- [REQUIREMENT]: Extract precisely the lines of the entries below, from the first line through the line containing "Figures and captions".

- [GIVEN RECORDS]:
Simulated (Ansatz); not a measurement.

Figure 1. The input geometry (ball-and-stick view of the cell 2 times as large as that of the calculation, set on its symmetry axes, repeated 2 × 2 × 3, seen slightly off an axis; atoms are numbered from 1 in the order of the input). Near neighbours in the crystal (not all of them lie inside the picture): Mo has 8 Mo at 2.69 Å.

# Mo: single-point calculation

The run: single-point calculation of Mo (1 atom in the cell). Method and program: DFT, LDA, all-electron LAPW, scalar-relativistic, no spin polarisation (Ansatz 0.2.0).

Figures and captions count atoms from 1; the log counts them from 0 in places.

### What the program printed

- [TASK OUTPUT]:
Simulated (Ansatz); not a measurement.

Figure 1. The input geometry (ball-and-stick view of the cell 2 times as large as that of the calculation, set on its symmetry axes, repeated 2 × 2 × 3, seen slightly off an axis; atoms are numbered from 1 in the order of the input). Near neighbours in the crystal (not all of them lie inside the picture): Mo has 8 Mo at 2.69 Å.

# Mo: single-point calculation

The run: single-point calculation of Mo (1 atom in the cell). Method and program: DFT, LDA, all-electron LAPW, scalar-relativistic, no spin polarisation (Ansatz 0.2.0).

Figures and captions count atoms from 1; the log counts them from 0 in places.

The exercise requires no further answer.